(DATASET ENTRIES)
[Start of Attachment]

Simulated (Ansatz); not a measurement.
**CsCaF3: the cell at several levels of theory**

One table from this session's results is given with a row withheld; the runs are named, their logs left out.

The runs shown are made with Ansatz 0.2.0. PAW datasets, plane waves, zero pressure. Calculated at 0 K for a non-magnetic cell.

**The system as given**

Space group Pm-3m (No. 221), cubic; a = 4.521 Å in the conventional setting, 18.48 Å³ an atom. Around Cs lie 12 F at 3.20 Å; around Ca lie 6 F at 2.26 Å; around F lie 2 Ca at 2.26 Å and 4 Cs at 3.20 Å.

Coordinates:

[End of Attachment]

Restate each record above word for word.

(ANSWER SPACE)
Simulated (Ansatz); not a measurement.
**CsCaF3: the cell at several levels of theory**

One table from this session's results is given with a row withheld; the runs are named, their logs left out.

The runs shown are made with Ansatz 0.2.0. PAW datasets, plane waves, zero pressure. Calculated at 0 K for a non-magnetic cell.

**The system as given**

Space group Pm-3m (No. 221), cubic; a = 4.521 Å in the conventional setting, 18.48 Å³ an atom. Around Cs lie 12 F at 3.20 Å; around Ca lie 6 F at 2.26 Å; around F lie 2 Ca at 2.26 Å and 4 Cs at 3.20 Å.

Coordinates:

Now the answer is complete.